● **EXERCISE**: Up to and including the line with "It goes on from", please reproduce the lines below exactly, beginning with the first.

■ ■ ■ ■

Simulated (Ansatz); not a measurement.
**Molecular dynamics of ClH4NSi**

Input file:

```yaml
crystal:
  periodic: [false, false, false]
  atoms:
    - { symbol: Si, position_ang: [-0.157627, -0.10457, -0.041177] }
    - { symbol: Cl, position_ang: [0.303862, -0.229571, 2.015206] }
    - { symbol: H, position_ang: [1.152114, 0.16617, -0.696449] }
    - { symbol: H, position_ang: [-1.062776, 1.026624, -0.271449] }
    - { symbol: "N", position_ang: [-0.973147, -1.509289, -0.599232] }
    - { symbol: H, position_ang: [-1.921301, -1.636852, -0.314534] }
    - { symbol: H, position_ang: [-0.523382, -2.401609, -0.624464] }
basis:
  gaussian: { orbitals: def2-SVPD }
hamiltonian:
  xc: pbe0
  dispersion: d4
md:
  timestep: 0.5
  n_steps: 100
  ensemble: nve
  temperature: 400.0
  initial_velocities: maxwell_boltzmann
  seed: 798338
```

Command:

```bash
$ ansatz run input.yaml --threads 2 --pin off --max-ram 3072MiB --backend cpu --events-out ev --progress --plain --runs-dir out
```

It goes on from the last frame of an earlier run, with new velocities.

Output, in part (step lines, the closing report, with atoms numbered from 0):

■ ■ ■ ■

● **EXERCISE SOLUTION**:
Simulated (Ansatz); not a measurement.
**Molecular dynamics of ClH4NSi**

Input file:

```yaml
crystal:
  periodic: [false, false, false]
  atoms:
    - { symbol: Si, position_ang: [-0.157627, -0.10457, -0.041177] }
    - { symbol: Cl, position_ang: [0.303862, -0.229571, 2.015206] }
    - { symbol: H, position_ang: [1.152114, 0.16617, -0.696449] }
    - { symbol: H, position_ang: [-1.062776, 1.026624, -0.271449] }
    - { symbol: "N", position_ang: [-0.973147, -1.509289, -0.599232] }
    - { symbol: H, position_ang: [-1.921301, -1.636852, -0.314534] }
    - { symbol: H, position_ang: [-0.523382, -2.401609, -0.624464] }
basis:
  gaussian: { orbitals: def2-SVPD }
hamiltonian:
  xc: pbe0
  dispersion: d4
md:
  timestep: 0.5
  n_steps: 100
  ensemble: nve
  temperature: 400.0
  initial_velocities: maxwell_boltzmann
  seed: 798338
```

Command:

```bash
$ ansatz run input.yaml --threads 2 --pin off --max-ram 3072MiB --backend cpu --events-out ev --progress --plain --runs-dir out
```

It goes on from the last frame of an earlier run, with new velocities.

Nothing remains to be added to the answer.